■ Requirement
Please copy the lines below exactly, from the first one through the line showing "Program: Ansatz 0.2.0".

The data below:

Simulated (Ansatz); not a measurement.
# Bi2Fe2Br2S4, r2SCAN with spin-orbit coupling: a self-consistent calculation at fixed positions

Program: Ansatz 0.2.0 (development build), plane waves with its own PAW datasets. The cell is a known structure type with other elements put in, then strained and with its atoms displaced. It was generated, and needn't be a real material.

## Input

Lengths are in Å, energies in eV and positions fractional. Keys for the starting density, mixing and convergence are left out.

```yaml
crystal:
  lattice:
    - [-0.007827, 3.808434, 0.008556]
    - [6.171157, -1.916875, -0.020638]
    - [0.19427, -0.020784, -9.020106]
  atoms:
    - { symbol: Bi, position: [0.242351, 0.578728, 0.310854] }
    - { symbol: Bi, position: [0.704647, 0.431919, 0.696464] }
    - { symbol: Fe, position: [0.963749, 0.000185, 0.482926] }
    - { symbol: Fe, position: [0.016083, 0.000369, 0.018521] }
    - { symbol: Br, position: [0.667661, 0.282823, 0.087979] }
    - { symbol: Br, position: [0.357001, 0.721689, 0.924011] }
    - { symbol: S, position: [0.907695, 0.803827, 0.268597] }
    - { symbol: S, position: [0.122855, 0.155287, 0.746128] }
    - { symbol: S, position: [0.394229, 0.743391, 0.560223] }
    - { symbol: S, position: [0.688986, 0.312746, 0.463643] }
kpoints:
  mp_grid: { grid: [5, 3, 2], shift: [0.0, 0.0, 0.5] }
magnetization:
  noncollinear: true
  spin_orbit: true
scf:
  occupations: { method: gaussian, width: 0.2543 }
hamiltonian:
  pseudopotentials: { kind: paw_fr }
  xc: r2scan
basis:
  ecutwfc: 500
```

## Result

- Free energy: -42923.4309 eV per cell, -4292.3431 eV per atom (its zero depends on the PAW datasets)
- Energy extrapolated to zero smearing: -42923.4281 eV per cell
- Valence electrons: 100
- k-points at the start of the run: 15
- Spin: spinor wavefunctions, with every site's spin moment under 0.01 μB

End of The data.

■ Exercise result
Simulated (Ansatz); not a measurement.
# Bi2Fe2Br2S4, r2SCAN with spin-orbit coupling: a self-consistent calculation at fixed positions

Program: Ansatz 0.2.0 (development build), plane waves with its own PAW datasets. The cell is a known structure type with other elements put in, then strained and with its atoms displaced. It was generated, and needn't be a real material.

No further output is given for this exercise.